**WORK INSTRUCTION:**
Some of the lines below need repeating. Reproduce exactly those between the lines holding "Compound: 1-chloro-2-methylpropene, C₄H₇Cl." and "Computed with PySCF, TDDFT", inclusive.

==============================
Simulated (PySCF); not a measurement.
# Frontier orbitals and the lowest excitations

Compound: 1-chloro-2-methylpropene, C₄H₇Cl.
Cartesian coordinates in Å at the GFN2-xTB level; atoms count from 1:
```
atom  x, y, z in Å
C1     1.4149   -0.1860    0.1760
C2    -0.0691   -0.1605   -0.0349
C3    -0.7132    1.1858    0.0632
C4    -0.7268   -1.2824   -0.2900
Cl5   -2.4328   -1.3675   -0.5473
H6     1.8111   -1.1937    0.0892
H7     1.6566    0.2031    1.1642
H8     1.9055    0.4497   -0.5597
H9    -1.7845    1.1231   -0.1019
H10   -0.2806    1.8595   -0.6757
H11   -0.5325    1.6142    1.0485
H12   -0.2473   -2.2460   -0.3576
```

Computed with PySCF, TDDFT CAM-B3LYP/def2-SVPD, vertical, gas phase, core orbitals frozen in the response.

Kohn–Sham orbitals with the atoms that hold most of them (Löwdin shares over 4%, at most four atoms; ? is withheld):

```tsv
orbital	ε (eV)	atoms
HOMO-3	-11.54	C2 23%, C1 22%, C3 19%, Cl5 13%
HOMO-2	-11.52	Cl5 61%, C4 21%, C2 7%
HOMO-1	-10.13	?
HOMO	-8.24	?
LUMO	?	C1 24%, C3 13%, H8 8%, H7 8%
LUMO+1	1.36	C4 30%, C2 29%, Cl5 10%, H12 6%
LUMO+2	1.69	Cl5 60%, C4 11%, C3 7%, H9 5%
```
==============================

**WRITTEN ANSWER:**
Compound: 1-chloro-2-methylpropene, C₄H₇Cl.
Cartesian coordinates in Å at the GFN2-xTB level; atoms count from 1:
```
atom  x, y, z in Å
C1     1.4149   -0.1860    0.1760
C2    -0.0691   -0.1605   -0.0349
C3    -0.7132    1.1858    0.0632
C4    -0.7268   -1.2824   -0.2900
Cl5   -2.4328   -1.3675   -0.5473
H6     1.8111   -1.1937    0.0892
H7     1.6566    0.2031    1.1642
H8     1.9055    0.4497   -0.5597
H9    -1.7845    1.1231   -0.1019
H10   -0.2806    1.8595   -0.6757
H11   -0.5325    1.6142    1.0485
H12   -0.2473   -2.2460   -0.3576
```

Computed with PySCF, TDDFT CAM-B3LYP/def2-SVPD, vertical, gas phase, core orbitals frozen in the response.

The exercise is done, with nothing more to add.